◆ REQUIREMENT:
Return each line of the material verbatim.

◆ DATASET ENTRIES:
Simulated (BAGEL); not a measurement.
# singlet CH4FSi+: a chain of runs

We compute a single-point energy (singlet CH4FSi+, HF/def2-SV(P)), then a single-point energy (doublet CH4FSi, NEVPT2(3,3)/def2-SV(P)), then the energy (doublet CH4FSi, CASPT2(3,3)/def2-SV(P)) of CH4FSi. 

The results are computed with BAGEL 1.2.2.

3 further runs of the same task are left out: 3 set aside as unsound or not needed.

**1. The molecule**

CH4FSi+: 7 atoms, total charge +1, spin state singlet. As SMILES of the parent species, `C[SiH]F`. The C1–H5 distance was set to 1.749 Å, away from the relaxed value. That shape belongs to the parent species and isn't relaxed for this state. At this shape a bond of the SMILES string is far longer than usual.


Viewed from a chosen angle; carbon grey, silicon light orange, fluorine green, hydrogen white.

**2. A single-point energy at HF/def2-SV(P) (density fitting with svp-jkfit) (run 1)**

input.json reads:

◆ RESULT:
Simulated (BAGEL); not a measurement.
# singlet CH4FSi+: a chain of runs

We compute a single-point energy (singlet CH4FSi+, HF/def2-SV(P)), then a single-point energy (doublet CH4FSi, NEVPT2(3,3)/def2-SV(P)), then the energy (doublet CH4FSi, CASPT2(3,3)/def2-SV(P)) of CH4FSi. 

The results are computed with BAGEL 1.2.2.

3 further runs of the same task are left out: 3 set aside as unsound or not needed.

**1. The molecule**

CH4FSi+: 7 atoms, total charge +1, spin state singlet. As SMILES of the parent species, `C[SiH]F`. The C1–H5 distance was set to 1.749 Å, away from the relaxed value. That shape belongs to the parent species and isn't relaxed for this state. At this shape a bond of the SMILES string is far longer than usual.


Viewed from a chosen angle; carbon grey, silicon light orange, fluorine green, hydrogen white.

**2. A single-point energy at HF/def2-SV(P) (density fitting with svp-jkfit) (run 1)**

input.json reads:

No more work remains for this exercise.